## WORK TASK
Beginning with the first line and ending with the one containing "Is this structure", copy the lines of the listing below exactly; omit everything else.

## SUPPLIED INFORMATION
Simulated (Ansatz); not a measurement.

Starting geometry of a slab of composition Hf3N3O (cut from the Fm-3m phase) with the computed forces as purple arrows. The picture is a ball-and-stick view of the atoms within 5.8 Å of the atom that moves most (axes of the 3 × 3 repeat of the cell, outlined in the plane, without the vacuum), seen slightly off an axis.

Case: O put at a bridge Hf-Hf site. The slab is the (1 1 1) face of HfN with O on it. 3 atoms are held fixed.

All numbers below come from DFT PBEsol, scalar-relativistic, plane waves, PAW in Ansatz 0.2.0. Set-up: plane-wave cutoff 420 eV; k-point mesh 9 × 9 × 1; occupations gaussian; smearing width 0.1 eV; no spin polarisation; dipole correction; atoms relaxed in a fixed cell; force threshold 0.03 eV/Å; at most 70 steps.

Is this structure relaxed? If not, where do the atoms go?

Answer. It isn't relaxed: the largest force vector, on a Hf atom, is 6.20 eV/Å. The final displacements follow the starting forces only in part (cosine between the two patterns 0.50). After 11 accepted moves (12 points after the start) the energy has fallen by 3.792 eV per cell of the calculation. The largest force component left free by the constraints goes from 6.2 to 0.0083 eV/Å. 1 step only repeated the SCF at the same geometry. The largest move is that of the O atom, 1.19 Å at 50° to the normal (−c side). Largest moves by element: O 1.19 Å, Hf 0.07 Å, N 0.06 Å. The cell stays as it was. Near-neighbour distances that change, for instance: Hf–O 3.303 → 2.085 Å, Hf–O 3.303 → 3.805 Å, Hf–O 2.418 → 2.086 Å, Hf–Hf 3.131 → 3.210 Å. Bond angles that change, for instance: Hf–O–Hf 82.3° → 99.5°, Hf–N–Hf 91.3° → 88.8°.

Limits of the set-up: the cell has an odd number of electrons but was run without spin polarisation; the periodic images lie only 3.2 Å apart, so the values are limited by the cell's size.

## ANSWER SECTION
Simulated (Ansatz); not a measurement.

Starting geometry of a slab of composition Hf3N3O (cut from the Fm-3m phase) with the computed forces as purple arrows. The picture is a ball-and-stick view of the atoms within 5.8 Å of the atom that moves most (axes of the 3 × 3 repeat of the cell, outlined in the plane, without the vacuum), seen slightly off an axis.

Case: O put at a bridge Hf-Hf site. The slab is the (1 1 1) face of HfN with O on it. 3 atoms are held fixed.

All numbers below come from DFT PBEsol, scalar-relativistic, plane waves, PAW in Ansatz 0.2.0. Set-up: plane-wave cutoff 420 eV; k-point mesh 9 × 9 × 1; occupations gaussian; smearing width 0.1 eV; no spin polarisation; dipole correction; atoms relaxed in a fixed cell; force threshold 0.03 eV/Å; at most 70 steps.

Is this structure relaxed? If not, where do the atoms go?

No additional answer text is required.